### Information
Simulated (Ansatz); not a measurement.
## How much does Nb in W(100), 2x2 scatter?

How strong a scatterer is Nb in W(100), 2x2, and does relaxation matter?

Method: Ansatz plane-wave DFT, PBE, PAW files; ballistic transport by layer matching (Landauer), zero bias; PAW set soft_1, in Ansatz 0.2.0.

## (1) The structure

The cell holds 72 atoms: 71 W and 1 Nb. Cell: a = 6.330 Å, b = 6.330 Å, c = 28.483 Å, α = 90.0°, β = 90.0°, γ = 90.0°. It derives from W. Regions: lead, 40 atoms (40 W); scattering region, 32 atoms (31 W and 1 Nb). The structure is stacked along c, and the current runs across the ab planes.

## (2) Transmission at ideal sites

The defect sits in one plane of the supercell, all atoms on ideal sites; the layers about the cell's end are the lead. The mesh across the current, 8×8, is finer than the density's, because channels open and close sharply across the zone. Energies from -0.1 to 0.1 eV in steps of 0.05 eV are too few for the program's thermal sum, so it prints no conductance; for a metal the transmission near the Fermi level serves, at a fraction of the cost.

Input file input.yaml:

### Work item
Repeat the entries above verbatim, but only from the line that has "## (1) The structure" down to the line that has "The defect sits", inclusive.

### Written solution
## (1) The structure

The cell holds 72 atoms: 71 W and 1 Nb. Cell: a = 6.330 Å, b = 6.330 Å, c = 28.483 Å, α = 90.0°, β = 90.0°, γ = 90.0°. It derives from W. Regions: lead, 40 atoms (40 W); scattering region, 32 atoms (31 W and 1 Nb). The structure is stacked along c, and the current runs across the ab planes.

## (2) Transmission at ideal sites

The defect sits in one plane of the supercell, all atoms on ideal sites; the layers about the cell's end are the lead. The mesh across the current, 8×8, is finer than the density's, because channels open and close sharply across the zone. Energies from -0.1 to 0.1 eV in steps of 0.05 eV are too few for the program's thermal sum, so it prints no conductance; for a metal the transmission near the Fermi level serves, at a fraction of the cost.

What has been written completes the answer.